Quote exactly the lines from the start of the entries to the one with "Simulation only: spin-unpolarised, and", both ends included.

━━━

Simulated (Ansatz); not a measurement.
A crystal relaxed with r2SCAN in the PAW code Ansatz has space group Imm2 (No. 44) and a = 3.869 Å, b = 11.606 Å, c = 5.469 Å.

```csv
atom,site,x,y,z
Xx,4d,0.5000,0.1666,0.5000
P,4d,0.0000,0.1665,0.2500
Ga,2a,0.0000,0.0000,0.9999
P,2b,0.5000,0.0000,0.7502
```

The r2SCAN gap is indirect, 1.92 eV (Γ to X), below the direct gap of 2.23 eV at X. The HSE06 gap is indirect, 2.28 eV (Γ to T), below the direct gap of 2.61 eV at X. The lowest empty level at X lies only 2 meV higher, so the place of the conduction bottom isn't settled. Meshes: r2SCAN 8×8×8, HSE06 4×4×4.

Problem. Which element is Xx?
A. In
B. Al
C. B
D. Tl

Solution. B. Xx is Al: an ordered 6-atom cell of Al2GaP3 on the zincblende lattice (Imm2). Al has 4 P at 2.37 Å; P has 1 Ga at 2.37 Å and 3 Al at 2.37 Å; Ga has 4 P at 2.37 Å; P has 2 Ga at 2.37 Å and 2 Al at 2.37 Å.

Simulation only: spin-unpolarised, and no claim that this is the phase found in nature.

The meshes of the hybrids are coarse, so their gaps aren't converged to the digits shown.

━━━

**TASK RESULT**
Simulated (Ansatz); not a measurement.
A crystal relaxed with r2SCAN in the PAW code Ansatz has space group Imm2 (No. 44) and a = 3.869 Å, b = 11.606 Å, c = 5.469 Å.

```csv
atom,site,x,y,z
Xx,4d,0.5000,0.1666,0.5000
P,4d,0.0000,0.1665,0.2500
Ga,2a,0.0000,0.0000,0.9999
P,2b,0.5000,0.0000,0.7502
```

The r2SCAN gap is indirect, 1.92 eV (Γ to X), below the direct gap of 2.23 eV at X. The HSE06 gap is indirect, 2.28 eV (Γ to T), below the direct gap of 2.61 eV at X. The lowest empty level at X lies only 2 meV higher, so the place of the conduction bottom isn't settled. Meshes: r2SCAN 8×8×8, HSE06 4×4×4.

Problem. Which element is Xx?
A. In
B. Al
C. B
D. Tl

Solution. B. Xx is Al: an ordered 6-atom cell of Al2GaP3 on the zincblende lattice (Imm2). Al has 4 P at 2.37 Å; P has 1 Ga at 2.37 Å and 3 Al at 2.37 Å; Ga has 4 P at 2.37 Å; P has 2 Ga at 2.37 Å and 2 Al at 2.37 Å.

Simulation only: spin-unpolarised, and no claim that this is the phase found in nature.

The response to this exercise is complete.